Output each entry exactly; skip nothing.

Start of GIVEN ENTRIES

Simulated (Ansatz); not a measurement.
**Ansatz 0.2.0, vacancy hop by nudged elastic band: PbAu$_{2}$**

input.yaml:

End of GIVEN ENTRIES

RESPONSE BOX:
Simulated (Ansatz); not a measurement.
**Ansatz 0.2.0, vacancy hop by nudged elastic band: PbAu$_{2}$**

input.yaml:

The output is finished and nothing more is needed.